* [Listed entries]
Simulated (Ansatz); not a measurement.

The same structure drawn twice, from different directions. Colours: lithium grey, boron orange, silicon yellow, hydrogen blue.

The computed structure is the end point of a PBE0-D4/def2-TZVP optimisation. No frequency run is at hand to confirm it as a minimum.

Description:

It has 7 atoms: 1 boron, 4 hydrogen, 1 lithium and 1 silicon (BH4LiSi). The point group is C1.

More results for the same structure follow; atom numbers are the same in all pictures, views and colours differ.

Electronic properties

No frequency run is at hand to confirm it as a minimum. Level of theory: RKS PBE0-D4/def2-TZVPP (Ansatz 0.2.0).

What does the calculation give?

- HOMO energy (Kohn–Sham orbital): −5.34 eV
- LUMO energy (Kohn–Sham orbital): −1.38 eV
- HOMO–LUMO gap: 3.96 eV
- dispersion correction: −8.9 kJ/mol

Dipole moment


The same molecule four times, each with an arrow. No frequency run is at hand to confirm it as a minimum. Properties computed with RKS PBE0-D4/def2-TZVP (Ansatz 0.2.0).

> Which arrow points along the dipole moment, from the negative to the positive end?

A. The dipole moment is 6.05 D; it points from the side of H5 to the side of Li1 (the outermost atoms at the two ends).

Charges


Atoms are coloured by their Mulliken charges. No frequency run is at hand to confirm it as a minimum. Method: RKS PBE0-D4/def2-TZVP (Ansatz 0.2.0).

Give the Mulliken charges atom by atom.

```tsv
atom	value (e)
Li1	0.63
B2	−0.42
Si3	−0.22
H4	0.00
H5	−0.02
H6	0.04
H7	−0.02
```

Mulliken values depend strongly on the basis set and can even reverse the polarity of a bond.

* [Assigned task]
Starting at the line with "Electronic properties" and ending at the line with "the positive end?", print each line of the listing above exactly, with no other lines.

* [Task response]
Electronic properties

No frequency run is at hand to confirm it as a minimum. Level of theory: RKS PBE0-D4/def2-TZVPP (Ansatz 0.2.0).

What does the calculation give?

- HOMO energy (Kohn–Sham orbital): −5.34 eV
- LUMO energy (Kohn–Sham orbital): −1.38 eV
- HOMO–LUMO gap: 3.96 eV
- dispersion correction: −8.9 kJ/mol

Dipole moment


The same molecule four times, each with an arrow. No frequency run is at hand to confirm it as a minimum. Properties computed with RKS PBE0-D4/def2-TZVP (Ansatz 0.2.0).

> Which arrow points along the dipole moment, from the negative to the positive end?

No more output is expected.